- _TASK ITEM_
Retype word for word the lines of the data below, from the first to the one bearing "System: ZnSe (Stilleite, F-43m), 1", with that one included.

********************

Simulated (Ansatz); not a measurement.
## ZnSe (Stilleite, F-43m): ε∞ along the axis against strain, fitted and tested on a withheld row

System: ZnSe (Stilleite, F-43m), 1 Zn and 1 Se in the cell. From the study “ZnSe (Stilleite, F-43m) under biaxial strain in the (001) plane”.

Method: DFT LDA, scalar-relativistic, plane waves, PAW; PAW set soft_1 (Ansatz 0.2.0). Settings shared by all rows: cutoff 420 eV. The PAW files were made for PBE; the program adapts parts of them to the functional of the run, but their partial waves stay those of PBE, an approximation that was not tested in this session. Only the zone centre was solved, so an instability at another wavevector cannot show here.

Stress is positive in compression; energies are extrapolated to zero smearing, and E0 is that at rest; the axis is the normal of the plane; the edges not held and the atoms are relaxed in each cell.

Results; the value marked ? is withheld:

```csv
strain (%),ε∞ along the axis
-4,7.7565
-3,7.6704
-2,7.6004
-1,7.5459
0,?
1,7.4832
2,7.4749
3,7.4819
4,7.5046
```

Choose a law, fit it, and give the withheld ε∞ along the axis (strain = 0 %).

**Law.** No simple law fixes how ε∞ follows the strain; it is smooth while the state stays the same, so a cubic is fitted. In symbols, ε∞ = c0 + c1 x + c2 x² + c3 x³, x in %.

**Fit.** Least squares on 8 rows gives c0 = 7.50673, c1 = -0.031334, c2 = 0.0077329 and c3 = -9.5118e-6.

********************

- _ANSWER SPACE_
Simulated (Ansatz); not a measurement.
## ZnSe (Stilleite, F-43m): ε∞ along the axis against strain, fitted and tested on a withheld row

System: ZnSe (Stilleite, F-43m), 1 Zn and 1 Se in the cell. From the study “ZnSe (Stilleite, F-43m) under biaxial strain in the (001) plane”.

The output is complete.